* [Required action] The full listing should be set down again precisely.

* [Entries provided]
★ ★ ★

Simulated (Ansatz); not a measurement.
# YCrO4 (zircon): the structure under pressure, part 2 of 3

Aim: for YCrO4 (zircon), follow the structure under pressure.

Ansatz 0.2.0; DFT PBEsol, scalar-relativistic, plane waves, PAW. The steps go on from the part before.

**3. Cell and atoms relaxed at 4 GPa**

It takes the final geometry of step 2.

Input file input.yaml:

★ ★ ★

* [Solution]
Simulated (Ansatz); not a measurement.
# YCrO4 (zircon): the structure under pressure, part 2 of 3

Aim: for YCrO4 (zircon), follow the structure under pressure.

Ansatz 0.2.0; DFT PBEsol, scalar-relativistic, plane waves, PAW. The steps go on from the part before.

**3. Cell and atoms relaxed at 4 GPa**

It takes the final geometry of step 2.

Input file input.yaml:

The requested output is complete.